# # #

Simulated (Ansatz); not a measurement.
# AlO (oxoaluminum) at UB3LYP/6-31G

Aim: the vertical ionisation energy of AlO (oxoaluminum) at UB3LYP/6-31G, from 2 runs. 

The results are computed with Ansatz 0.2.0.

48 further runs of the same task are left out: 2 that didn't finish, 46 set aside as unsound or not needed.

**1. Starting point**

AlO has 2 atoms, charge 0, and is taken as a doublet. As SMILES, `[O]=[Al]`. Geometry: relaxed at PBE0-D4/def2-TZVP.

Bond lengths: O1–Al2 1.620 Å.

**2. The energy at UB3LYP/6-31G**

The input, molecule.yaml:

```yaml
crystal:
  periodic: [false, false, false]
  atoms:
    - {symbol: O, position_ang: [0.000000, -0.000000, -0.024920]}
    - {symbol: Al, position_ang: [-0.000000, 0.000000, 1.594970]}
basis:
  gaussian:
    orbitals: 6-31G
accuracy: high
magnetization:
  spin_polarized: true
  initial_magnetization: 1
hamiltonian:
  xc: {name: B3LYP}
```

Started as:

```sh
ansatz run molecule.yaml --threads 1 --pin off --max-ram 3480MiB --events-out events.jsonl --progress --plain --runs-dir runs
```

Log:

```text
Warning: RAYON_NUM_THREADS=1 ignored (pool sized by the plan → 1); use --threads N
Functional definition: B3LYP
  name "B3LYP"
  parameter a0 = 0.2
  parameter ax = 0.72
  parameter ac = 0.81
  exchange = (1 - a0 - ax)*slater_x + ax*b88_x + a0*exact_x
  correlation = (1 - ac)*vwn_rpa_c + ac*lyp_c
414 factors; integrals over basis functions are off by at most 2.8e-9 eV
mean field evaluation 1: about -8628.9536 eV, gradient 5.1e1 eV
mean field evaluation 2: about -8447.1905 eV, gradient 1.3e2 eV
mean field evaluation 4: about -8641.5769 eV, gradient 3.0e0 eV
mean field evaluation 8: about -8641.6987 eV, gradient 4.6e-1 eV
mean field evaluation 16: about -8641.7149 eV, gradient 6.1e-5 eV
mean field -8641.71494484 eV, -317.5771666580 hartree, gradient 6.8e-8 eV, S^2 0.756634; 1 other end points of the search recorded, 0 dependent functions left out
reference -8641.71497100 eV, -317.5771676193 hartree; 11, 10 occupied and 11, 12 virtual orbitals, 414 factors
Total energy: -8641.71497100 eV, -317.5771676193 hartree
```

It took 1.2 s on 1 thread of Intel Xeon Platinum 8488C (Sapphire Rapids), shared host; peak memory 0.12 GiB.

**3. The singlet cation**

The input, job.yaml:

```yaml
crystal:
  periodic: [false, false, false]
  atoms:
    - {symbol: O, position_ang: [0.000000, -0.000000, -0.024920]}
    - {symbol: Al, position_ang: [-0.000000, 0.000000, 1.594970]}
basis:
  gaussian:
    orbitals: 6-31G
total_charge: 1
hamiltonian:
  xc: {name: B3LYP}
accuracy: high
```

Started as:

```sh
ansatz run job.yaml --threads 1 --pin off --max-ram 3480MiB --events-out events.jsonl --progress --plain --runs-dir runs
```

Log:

# # #

> Task item
Each line from the start of the listing above through the line containing "AlO has 2 atoms, charge" should be copied exactly, please, with no other lines added.

> Exercise result
Simulated (Ansatz); not a measurement.
# AlO (oxoaluminum) at UB3LYP/6-31G

Aim: the vertical ionisation energy of AlO (oxoaluminum) at UB3LYP/6-31G, from 2 runs. 

The results are computed with Ansatz 0.2.0.

48 further runs of the same task are left out: 2 that didn't finish, 46 set aside as unsound or not needed.

**1. Starting point**

AlO has 2 atoms, charge 0, and is taken as a doublet. As SMILES, `[O]=[Al]`. Geometry: relaxed at PBE0-D4/def2-TZVP.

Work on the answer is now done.